> [Work request]:
What you return should be the lines from the first line of the records below through the line holding "It took 2.8", unchanged.

> [Dataset records]:
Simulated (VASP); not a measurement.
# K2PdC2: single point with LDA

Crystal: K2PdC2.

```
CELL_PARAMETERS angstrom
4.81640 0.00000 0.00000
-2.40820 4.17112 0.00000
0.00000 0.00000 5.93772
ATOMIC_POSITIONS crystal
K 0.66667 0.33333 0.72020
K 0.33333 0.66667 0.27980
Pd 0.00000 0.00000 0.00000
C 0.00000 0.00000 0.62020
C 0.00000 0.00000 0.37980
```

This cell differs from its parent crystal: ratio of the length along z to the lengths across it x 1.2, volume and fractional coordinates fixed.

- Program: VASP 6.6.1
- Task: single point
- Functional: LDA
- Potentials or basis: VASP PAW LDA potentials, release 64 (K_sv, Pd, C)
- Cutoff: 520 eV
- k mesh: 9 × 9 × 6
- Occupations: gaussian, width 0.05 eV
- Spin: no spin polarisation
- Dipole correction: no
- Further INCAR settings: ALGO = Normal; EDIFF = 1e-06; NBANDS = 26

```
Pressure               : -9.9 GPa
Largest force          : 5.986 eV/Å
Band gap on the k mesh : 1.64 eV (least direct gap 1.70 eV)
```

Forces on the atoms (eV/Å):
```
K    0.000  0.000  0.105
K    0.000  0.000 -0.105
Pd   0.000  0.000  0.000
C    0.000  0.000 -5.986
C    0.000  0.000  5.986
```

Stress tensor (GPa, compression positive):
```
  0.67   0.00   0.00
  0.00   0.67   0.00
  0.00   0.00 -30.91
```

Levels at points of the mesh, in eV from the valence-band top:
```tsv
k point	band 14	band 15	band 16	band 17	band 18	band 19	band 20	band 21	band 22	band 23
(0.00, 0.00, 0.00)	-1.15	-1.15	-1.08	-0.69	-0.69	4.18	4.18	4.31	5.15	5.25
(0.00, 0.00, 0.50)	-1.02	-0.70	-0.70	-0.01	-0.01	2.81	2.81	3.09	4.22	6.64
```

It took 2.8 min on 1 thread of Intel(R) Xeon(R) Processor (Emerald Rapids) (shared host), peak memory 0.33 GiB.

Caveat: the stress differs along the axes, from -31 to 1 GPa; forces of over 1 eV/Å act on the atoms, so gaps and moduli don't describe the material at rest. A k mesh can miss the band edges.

> [Task output]:
Simulated (VASP); not a measurement.
# K2PdC2: single point with LDA

Crystal: K2PdC2.

```
CELL_PARAMETERS angstrom
4.81640 0.00000 0.00000
-2.40820 4.17112 0.00000
0.00000 0.00000 5.93772
ATOMIC_POSITIONS crystal
K 0.66667 0.33333 0.72020
K 0.33333 0.66667 0.27980
Pd 0.00000 0.00000 0.00000
C 0.00000 0.00000 0.62020
C 0.00000 0.00000 0.37980
```

This cell differs from its parent crystal: ratio of the length along z to the lengths across it x 1.2, volume and fractional coordinates fixed.

- Program: VASP 6.6.1
- Task: single point
- Functional: LDA
- Potentials or basis: VASP PAW LDA potentials, release 64 (K_sv, Pd, C)
- Cutoff: 520 eV
- k mesh: 9 × 9 × 6
- Occupations: gaussian, width 0.05 eV
- Spin: no spin polarisation
- Dipole correction: no
- Further INCAR settings: ALGO = Normal; EDIFF = 1e-06; NBANDS = 26

```
Pressure               : -9.9 GPa
Largest force          : 5.986 eV/Å
Band gap on the k mesh : 1.64 eV (least direct gap 1.70 eV)
```

Forces on the atoms (eV/Å):
```
K    0.000  0.000  0.105
K    0.000  0.000 -0.105
Pd   0.000  0.000  0.000
C    0.000  0.000 -5.986
C    0.000  0.000  5.986
```

Stress tensor (GPa, compression positive):
```
  0.67   0.00   0.00
  0.00   0.67   0.00
  0.00   0.00 -30.91
```

Levels at points of the mesh, in eV from the valence-band top:
```tsv
k point	band 14	band 15	band 16	band 17	band 18	band 19	band 20	band 21	band 22	band 23
(0.00, 0.00, 0.00)	-1.15	-1.15	-1.08	-0.69	-0.69	4.18	4.18	4.31	5.15	5.25
(0.00, 0.00, 0.50)	-1.02	-0.70	-0.70	-0.01	-0.01	2.81	2.81	3.09	4.22	6.64
```

It took 2.8 min on 1 thread of Intel(R) Xeon(R) Processor (Emerald Rapids) (shared host), peak memory 0.33 GiB.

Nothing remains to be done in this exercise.